Assigned task:
From start to end, print the entire listing below exactly.

Data extract:
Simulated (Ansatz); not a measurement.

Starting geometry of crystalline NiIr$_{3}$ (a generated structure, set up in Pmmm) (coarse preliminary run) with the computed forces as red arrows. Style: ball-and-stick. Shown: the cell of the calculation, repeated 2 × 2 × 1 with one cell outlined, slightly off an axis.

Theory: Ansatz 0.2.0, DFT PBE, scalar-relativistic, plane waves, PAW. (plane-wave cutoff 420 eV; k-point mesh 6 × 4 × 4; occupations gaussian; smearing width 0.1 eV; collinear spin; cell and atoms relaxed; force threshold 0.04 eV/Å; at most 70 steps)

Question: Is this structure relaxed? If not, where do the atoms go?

Exercise answer:
Simulated (Ansatz); not a measurement.

Starting geometry of crystalline NiIr$_{3}$ (a generated structure, set up in Pmmm) (coarse preliminary run) with the computed forces as red arrows. Style: ball-and-stick. Shown: the cell of the calculation, repeated 2 × 2 × 1 with one cell outlined, slightly off an axis.

Theory: Ansatz 0.2.0, DFT PBE, scalar-relativistic, plane waves, PAW. (plane-wave cutoff 420 eV; k-point mesh 6 × 4 × 4; occupations gaussian; smearing width 0.1 eV; collinear spin; cell and atoms relaxed; force threshold 0.04 eV/Å; at most 70 steps)

Question: Is this structure relaxed? If not, where do the atoms go?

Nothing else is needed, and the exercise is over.